(Activity): Working from the records below, repeat exactly the lines starting at the line that contains "It is blocked" and ending at the line that contains "The calculation finished", inclusive.

(The data):
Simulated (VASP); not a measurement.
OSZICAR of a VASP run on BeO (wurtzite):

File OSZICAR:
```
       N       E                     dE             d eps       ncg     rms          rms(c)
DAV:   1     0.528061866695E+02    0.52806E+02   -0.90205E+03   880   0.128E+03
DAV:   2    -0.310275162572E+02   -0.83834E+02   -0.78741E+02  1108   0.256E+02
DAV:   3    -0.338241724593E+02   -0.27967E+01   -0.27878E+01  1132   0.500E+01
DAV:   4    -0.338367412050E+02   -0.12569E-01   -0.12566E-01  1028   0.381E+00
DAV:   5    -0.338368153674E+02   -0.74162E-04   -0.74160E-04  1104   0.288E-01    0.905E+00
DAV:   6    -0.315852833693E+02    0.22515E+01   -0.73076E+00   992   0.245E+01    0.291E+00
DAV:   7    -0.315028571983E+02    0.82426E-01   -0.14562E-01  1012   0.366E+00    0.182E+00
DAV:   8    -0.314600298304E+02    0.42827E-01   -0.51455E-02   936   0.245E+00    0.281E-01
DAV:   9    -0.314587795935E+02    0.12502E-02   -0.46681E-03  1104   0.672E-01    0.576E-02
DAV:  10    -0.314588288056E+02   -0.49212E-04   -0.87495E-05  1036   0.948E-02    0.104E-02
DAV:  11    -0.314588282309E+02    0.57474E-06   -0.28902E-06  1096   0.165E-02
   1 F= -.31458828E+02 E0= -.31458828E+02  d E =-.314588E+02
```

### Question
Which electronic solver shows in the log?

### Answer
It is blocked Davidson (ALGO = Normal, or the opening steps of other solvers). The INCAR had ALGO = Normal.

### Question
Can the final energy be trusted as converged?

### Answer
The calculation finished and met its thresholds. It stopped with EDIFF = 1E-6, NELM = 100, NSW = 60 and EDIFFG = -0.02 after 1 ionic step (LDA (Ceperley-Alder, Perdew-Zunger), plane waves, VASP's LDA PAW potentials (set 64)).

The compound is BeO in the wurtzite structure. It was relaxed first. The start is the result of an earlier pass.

(Task result):
It is blocked Davidson (ALGO = Normal, or the opening steps of other solvers). The INCAR had ALGO = Normal.

### Question
Can the final energy be trusted as converged?

### Answer
The calculation finished and met its thresholds. It stopped with EDIFF = 1E-6, NELM = 100, NSW = 60 and EDIFFG = -0.02 after 1 ionic step (LDA (Ceperley-Alder, Perdew-Zunger), plane waves, VASP's LDA PAW potentials (set 64)).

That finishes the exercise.